Exercise>
Only the lines from the start of the material through the line containing "Question: Estimate the wall time of this run." are to be extracted, exactly as they appear.

++++ Data for analysis

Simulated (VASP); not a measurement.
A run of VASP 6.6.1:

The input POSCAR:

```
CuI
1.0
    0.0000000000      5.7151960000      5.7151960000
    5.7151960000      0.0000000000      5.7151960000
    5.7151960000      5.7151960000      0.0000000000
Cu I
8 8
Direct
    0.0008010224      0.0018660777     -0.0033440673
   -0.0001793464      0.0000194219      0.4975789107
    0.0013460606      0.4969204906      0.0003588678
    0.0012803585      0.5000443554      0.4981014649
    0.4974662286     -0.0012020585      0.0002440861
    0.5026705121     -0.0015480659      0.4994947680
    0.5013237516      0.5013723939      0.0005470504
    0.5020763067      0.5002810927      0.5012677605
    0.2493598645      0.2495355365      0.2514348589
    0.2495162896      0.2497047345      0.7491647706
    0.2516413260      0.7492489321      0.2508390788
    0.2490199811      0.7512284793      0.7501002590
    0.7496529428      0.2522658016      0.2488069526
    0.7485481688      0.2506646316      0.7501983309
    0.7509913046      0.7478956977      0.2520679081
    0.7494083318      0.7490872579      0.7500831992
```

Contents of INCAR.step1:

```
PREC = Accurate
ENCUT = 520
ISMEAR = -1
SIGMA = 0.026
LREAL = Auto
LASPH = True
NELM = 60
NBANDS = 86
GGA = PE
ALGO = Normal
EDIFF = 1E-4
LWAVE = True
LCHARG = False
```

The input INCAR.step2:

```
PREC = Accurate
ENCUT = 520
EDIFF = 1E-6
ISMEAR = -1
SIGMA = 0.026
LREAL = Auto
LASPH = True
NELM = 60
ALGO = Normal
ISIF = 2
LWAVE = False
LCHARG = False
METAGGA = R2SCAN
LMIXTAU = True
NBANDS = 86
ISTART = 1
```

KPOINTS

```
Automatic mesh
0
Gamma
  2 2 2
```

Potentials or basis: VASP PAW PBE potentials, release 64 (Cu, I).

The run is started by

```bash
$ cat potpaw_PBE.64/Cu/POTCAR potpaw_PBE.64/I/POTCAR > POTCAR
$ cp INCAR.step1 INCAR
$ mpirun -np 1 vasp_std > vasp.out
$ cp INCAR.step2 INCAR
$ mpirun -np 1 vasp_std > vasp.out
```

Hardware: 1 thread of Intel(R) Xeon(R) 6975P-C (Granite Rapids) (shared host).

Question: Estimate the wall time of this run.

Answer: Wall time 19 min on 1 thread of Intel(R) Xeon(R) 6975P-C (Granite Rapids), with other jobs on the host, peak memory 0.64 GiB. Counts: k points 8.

++++++++

Written reply>
Simulated (VASP); not a measurement.
A run of VASP 6.6.1:

The input POSCAR:

```
CuI
1.0
    0.0000000000      5.7151960000      5.7151960000
    5.7151960000      0.0000000000      5.7151960000
    5.7151960000      5.7151960000      0.0000000000
Cu I
8 8
Direct
    0.0008010224      0.0018660777     -0.0033440673
   -0.0001793464      0.0000194219      0.4975789107
    0.0013460606      0.4969204906      0.0003588678
    0.0012803585      0.5000443554      0.4981014649
    0.4974662286     -0.0012020585      0.0002440861
    0.5026705121     -0.0015480659      0.4994947680
    0.5013237516      0.5013723939      0.0005470504
    0.5020763067      0.5002810927      0.5012677605
    0.2493598645      0.2495355365      0.2514348589
    0.2495162896      0.2497047345      0.7491647706
    0.2516413260      0.7492489321      0.2508390788
    0.2490199811      0.7512284793      0.7501002590
    0.7496529428      0.2522658016      0.2488069526
    0.7485481688      0.2506646316      0.7501983309
    0.7509913046      0.7478956977      0.2520679081
    0.7494083318      0.7490872579      0.7500831992
```

Contents of INCAR.step1:

```
PREC = Accurate
ENCUT = 520
ISMEAR = -1
SIGMA = 0.026
LREAL = Auto
LASPH = True
NELM = 60
NBANDS = 86
GGA = PE
ALGO = Normal
EDIFF = 1E-4
LWAVE = True
LCHARG = False
```

The input INCAR.step2:

```
PREC = Accurate
ENCUT = 520
EDIFF = 1E-6
ISMEAR = -1
SIGMA = 0.026
LREAL = Auto
LASPH = True
NELM = 60
ALGO = Normal
ISIF = 2
LWAVE = False
LCHARG = False
METAGGA = R2SCAN
LMIXTAU = True
NBANDS = 86
ISTART = 1
```

KPOINTS

```
Automatic mesh
0
Gamma
  2 2 2
```

Potentials or basis: VASP PAW PBE potentials, release 64 (Cu, I).

The run is started by

```bash
$ cat potpaw_PBE.64/Cu/POTCAR potpaw_PBE.64/I/POTCAR > POTCAR
$ cp INCAR.step1 INCAR
$ mpirun -np 1 vasp_std > vasp.out
$ cp INCAR.step2 INCAR
$ mpirun -np 1 vasp_std > vasp.out
```

Hardware: 1 thread of Intel(R) Xeon(R) 6975P-C (Granite Rapids) (shared host).

Question: Estimate the wall time of this run.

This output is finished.